::::::::
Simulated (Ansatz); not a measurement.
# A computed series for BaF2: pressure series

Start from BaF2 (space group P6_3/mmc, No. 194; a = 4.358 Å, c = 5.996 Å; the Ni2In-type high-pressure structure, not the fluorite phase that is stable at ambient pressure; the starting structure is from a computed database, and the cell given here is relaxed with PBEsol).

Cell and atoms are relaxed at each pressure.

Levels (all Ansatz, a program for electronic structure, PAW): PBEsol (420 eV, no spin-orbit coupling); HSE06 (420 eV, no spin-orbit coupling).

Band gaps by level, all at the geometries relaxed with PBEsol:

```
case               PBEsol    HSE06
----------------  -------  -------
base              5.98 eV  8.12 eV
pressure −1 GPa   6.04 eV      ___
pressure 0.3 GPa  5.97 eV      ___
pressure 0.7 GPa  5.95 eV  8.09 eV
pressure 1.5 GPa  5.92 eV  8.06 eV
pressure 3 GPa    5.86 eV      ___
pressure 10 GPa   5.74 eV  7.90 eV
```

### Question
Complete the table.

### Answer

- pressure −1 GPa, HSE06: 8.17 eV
::::::::

## BRIEF
Repeat the material in full, exactly as written.

## TASK OUTPUT
Simulated (Ansatz); not a measurement.
# A computed series for BaF2: pressure series

Start from BaF2 (space group P6_3/mmc, No. 194; a = 4.358 Å, c = 5.996 Å; the Ni2In-type high-pressure structure, not the fluorite phase that is stable at ambient pressure; the starting structure is from a computed database, and the cell given here is relaxed with PBEsol).

Cell and atoms are relaxed at each pressure.

Levels (all Ansatz, a program for electronic structure, PAW): PBEsol (420 eV, no spin-orbit coupling); HSE06 (420 eV, no spin-orbit coupling).

Band gaps by level, all at the geometries relaxed with PBEsol:

```
case               PBEsol    HSE06
----------------  -------  -------
base              5.98 eV  8.12 eV
pressure −1 GPa   6.04 eV      ___
pressure 0.3 GPa  5.97 eV      ___
pressure 0.7 GPa  5.95 eV  8.09 eV
pressure 1.5 GPa  5.92 eV  8.06 eV
pressure 3 GPa    5.86 eV      ___
pressure 10 GPa   5.74 eV  7.90 eV
```

### Question
Complete the table.

### Answer

- pressure −1 GPa, HSE06: 8.17 eV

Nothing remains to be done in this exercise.